======== Recorded information

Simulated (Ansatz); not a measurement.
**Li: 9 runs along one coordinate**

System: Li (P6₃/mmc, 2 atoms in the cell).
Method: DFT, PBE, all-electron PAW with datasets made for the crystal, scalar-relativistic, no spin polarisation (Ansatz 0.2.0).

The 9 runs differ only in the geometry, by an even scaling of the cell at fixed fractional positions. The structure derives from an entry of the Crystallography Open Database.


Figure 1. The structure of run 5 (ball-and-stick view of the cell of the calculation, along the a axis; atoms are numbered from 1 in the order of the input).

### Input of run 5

================

Action item → Give back the entire listing with every word intact.

Answer area →
Simulated (Ansatz); not a measurement.
**Li: 9 runs along one coordinate**

System: Li (P6₃/mmc, 2 atoms in the cell).
Method: DFT, PBE, all-electron PAW with datasets made for the crystal, scalar-relativistic, no spin polarisation (Ansatz 0.2.0).

The 9 runs differ only in the geometry, by an even scaling of the cell at fixed fractional positions. The structure derives from an entry of the Crystallography Open Database.


Figure 1. The structure of run 5 (ball-and-stick view of the cell of the calculation, along the a axis; atoms are numbered from 1 in the order of the input).

### Input of run 5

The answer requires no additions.